§ Brief: Reproduce the full listing without a single change.

§ Supplied data:

= Beginning of Section =

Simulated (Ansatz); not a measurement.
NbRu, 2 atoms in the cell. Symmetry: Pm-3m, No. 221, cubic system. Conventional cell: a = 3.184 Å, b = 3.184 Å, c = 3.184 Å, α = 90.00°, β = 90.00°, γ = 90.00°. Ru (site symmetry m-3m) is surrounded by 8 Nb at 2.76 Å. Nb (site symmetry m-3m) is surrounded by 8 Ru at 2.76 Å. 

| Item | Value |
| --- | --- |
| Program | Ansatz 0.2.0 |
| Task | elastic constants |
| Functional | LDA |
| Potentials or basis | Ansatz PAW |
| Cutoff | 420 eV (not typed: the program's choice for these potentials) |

= End of Section =

§ Exercise output:
Simulated (Ansatz); not a measurement.
NbRu, 2 atoms in the cell. Symmetry: Pm-3m, No. 221, cubic system. Conventional cell: a = 3.184 Å, b = 3.184 Å, c = 3.184 Å, α = 90.00°, β = 90.00°, γ = 90.00°. Ru (site symmetry m-3m) is surrounded by 8 Nb at 2.76 Å. Nb (site symmetry m-3m) is surrounded by 8 Ru at 2.76 Å. 

| Item | Value |
| --- | --- |
| Program | Ansatz 0.2.0 |
| Task | elastic constants |
| Functional | LDA |
| Potentials or basis | Ansatz PAW |
| Cutoff | 420 eV (not typed: the program's choice for these potentials) |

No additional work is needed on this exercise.